PROVIDED DATA.
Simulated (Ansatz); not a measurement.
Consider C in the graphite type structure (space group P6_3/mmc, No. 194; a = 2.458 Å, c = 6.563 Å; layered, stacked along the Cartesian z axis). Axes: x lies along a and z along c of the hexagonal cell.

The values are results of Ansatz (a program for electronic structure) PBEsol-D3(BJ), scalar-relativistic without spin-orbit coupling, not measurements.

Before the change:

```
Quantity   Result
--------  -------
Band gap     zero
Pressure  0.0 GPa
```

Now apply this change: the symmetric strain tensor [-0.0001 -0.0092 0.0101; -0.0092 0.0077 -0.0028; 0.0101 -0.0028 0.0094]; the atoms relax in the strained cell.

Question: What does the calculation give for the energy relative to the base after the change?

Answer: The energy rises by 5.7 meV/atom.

ACTION ITEM. Every entry should be reproduced word for word.

WRITTEN SOLUTION.
Simulated (Ansatz); not a measurement.
Consider C in the graphite type structure (space group P6_3/mmc, No. 194; a = 2.458 Å, c = 6.563 Å; layered, stacked along the Cartesian z axis). Axes: x lies along a and z along c of the hexagonal cell.

The values are results of Ansatz (a program for electronic structure) PBEsol-D3(BJ), scalar-relativistic without spin-orbit coupling, not measurements.

Before the change:

```
Quantity   Result
--------  -------
Band gap     zero
Pressure  0.0 GPa
```

Now apply this change: the symmetric strain tensor [-0.0001 -0.0092 0.0101; -0.0092 0.0077 -0.0028; 0.0101 -0.0028 0.0094]; the atoms relax in the strained cell.

Question: What does the calculation give for the energy relative to the base after the change?

Answer: The energy rises by 5.7 meV/atom.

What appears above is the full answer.